Work item:
Transcribe the records underneath word for word, and leave no line out.

▼

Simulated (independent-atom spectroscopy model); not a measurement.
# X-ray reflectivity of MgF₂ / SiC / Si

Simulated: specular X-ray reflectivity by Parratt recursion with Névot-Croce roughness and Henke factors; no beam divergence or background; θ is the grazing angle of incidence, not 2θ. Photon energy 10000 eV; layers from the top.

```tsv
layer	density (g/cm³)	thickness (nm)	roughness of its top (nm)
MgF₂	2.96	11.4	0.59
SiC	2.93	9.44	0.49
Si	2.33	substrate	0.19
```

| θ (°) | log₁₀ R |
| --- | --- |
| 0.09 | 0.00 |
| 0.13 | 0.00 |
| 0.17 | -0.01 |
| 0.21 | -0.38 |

▲

Exercise solution:
Simulated (independent-atom spectroscopy model); not a measurement.
# X-ray reflectivity of MgF₂ / SiC / Si

Simulated: specular X-ray reflectivity by Parratt recursion with Névot-Croce roughness and Henke factors; no beam divergence or background; θ is the grazing angle of incidence, not 2θ. Photon energy 10000 eV; layers from the top.

```tsv
layer	density (g/cm³)	thickness (nm)	roughness of its top (nm)
MgF₂	2.96	11.4	0.59
SiC	2.93	9.44	0.49
Si	2.33	substrate	0.19
```

| θ (°) | log₁₀ R |
| --- | --- |
| 0.09 | 0.00 |
| 0.13 | 0.00 |
| 0.17 | -0.01 |
| 0.21 | -0.38 |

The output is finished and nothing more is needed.